§ RECORDS SHOWN:
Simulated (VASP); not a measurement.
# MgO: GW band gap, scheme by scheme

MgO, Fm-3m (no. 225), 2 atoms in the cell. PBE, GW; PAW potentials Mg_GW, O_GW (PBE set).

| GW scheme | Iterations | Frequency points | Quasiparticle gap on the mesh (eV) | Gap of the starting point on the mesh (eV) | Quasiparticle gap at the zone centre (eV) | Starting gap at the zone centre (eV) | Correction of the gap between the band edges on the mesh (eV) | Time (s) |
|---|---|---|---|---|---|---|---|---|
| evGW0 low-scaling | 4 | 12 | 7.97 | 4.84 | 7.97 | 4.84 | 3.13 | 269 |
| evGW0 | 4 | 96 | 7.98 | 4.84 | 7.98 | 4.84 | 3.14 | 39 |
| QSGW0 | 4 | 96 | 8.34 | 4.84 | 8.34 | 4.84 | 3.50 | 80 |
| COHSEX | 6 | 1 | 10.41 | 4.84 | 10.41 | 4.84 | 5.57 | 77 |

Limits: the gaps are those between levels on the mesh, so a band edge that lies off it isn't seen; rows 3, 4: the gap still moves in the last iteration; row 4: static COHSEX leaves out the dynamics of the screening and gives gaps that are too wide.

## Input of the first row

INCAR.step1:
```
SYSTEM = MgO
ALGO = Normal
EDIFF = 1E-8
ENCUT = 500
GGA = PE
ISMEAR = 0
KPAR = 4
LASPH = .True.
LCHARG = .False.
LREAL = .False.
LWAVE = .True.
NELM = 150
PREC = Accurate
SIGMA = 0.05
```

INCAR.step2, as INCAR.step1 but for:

§ ASSIGNED TASK:
Copy every entry exactly.

§ RESPONSE AREA:
Simulated (VASP); not a measurement.
# MgO: GW band gap, scheme by scheme

MgO, Fm-3m (no. 225), 2 atoms in the cell. PBE, GW; PAW potentials Mg_GW, O_GW (PBE set).

| GW scheme | Iterations | Frequency points | Quasiparticle gap on the mesh (eV) | Gap of the starting point on the mesh (eV) | Quasiparticle gap at the zone centre (eV) | Starting gap at the zone centre (eV) | Correction of the gap between the band edges on the mesh (eV) | Time (s) |
|---|---|---|---|---|---|---|---|---|
| evGW0 low-scaling | 4 | 12 | 7.97 | 4.84 | 7.97 | 4.84 | 3.13 | 269 |
| evGW0 | 4 | 96 | 7.98 | 4.84 | 7.98 | 4.84 | 3.14 | 39 |
| QSGW0 | 4 | 96 | 8.34 | 4.84 | 8.34 | 4.84 | 3.50 | 80 |
| COHSEX | 6 | 1 | 10.41 | 4.84 | 10.41 | 4.84 | 5.57 | 77 |

Limits: the gaps are those between levels on the mesh, so a band edge that lies off it isn't seen; rows 3, 4: the gap still moves in the last iteration; row 4: static COHSEX leaves out the dynamics of the screening and gives gaps that are too wide.

## Input of the first row

INCAR.step1:
```
SYSTEM = MgO
ALGO = Normal
EDIFF = 1E-8
ENCUT = 500
GGA = PE
ISMEAR = 0
KPAR = 4
LASPH = .True.
LCHARG = .False.
LREAL = .False.
LWAVE = .True.
NELM = 150
PREC = Accurate
SIGMA = 0.05
```

INCAR.step2, as INCAR.step1 but for:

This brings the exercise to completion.